» Activity
Transcribe the listing below in its entirety, exactly.

» Raw data

====

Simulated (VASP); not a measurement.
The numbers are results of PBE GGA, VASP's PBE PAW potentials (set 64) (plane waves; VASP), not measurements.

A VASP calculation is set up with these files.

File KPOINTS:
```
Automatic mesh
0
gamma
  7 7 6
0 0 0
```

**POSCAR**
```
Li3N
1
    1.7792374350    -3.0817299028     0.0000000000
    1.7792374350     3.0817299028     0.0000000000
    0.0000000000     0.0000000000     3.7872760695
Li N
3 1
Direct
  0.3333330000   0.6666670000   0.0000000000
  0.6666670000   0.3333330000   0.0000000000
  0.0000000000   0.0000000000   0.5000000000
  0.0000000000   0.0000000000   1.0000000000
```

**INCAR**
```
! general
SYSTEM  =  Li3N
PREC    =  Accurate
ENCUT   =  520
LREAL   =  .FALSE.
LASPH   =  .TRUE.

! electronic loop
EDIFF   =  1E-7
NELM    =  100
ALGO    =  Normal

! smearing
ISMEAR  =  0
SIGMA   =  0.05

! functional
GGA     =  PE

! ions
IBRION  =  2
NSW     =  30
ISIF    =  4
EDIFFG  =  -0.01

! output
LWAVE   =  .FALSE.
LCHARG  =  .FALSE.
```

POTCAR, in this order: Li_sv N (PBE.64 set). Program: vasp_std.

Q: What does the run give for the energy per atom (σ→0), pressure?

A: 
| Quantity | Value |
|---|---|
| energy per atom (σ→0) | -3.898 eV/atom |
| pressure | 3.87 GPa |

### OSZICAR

====

» Answer area
Simulated (VASP); not a measurement.
The numbers are results of PBE GGA, VASP's PBE PAW potentials (set 64) (plane waves; VASP), not measurements.

A VASP calculation is set up with these files.

File KPOINTS:
```
Automatic mesh
0
gamma
  7 7 6
0 0 0
```

**POSCAR**
```
Li3N
1
    1.7792374350    -3.0817299028     0.0000000000
    1.7792374350     3.0817299028     0.0000000000
    0.0000000000     0.0000000000     3.7872760695
Li N
3 1
Direct
  0.3333330000   0.6666670000   0.0000000000
  0.6666670000   0.3333330000   0.0000000000
  0.0000000000   0.0000000000   0.5000000000
  0.0000000000   0.0000000000   1.0000000000
```

**INCAR**
```
! general
SYSTEM  =  Li3N
PREC    =  Accurate
ENCUT   =  520
LREAL   =  .FALSE.
LASPH   =  .TRUE.

! electronic loop
EDIFF   =  1E-7
NELM    =  100
ALGO    =  Normal

! smearing
ISMEAR  =  0
SIGMA   =  0.05

! functional
GGA     =  PE

! ions
IBRION  =  2
NSW     =  30
ISIF    =  4
EDIFFG  =  -0.01

! output
LWAVE   =  .FALSE.
LCHARG  =  .FALSE.
```

POTCAR, in this order: Li_sv N (PBE.64 set). Program: vasp_std.

Q: What does the run give for the energy per atom (σ→0), pressure?

A: 
| Quantity | Value |
|---|---|
| energy per atom (σ→0) | -3.898 eV/atom |
| pressure | 3.87 GPa |

### OSZICAR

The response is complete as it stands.